▶ _WORK TASK_
Up to and including the line with "The structure is", please set down the entries below exactly, starting from the first line.

★ ★ ★ ★ ★ ★ ★

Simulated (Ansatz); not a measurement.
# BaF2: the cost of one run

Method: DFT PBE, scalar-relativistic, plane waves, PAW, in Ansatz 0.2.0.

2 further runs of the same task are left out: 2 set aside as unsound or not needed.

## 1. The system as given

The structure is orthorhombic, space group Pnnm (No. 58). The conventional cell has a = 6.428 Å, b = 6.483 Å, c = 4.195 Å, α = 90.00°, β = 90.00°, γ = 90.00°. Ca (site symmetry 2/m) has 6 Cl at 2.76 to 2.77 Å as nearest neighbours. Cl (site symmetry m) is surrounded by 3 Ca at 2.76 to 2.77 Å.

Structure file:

★ ★ ★ ★ ★ ★ ★

▶ _EXPECTED ANSWER_
Simulated (Ansatz); not a measurement.
# BaF2: the cost of one run

Method: DFT PBE, scalar-relativistic, plane waves, PAW, in Ansatz 0.2.0.

2 further runs of the same task are left out: 2 set aside as unsound or not needed.

## 1. The system as given

The structure is orthorhombic, space group Pnnm (No. 58). The conventional cell has a = 6.428 Å, b = 6.483 Å, c = 4.195 Å, α = 90.00°, β = 90.00°, γ = 90.00°. Ca (site symmetry 2/m) has 6 Cl at 2.76 to 2.77 Å as nearest neighbours. Cl (site symmetry m) is surrounded by 3 Ca at 2.76 to 2.77 Å.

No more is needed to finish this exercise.